- Exercise
Transcribe the records that follow, preserving every word.

- Data excerpts
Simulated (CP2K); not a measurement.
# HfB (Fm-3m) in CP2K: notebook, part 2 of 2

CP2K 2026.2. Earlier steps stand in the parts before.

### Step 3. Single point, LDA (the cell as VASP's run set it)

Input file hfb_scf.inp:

- Exercise output
Simulated (CP2K); not a measurement.
# HfB (Fm-3m) in CP2K: notebook, part 2 of 2

CP2K 2026.2. Earlier steps stand in the parts before.

### Step 3. Single point, LDA (the cell as VASP's run set it)

Input file hfb_scf.inp:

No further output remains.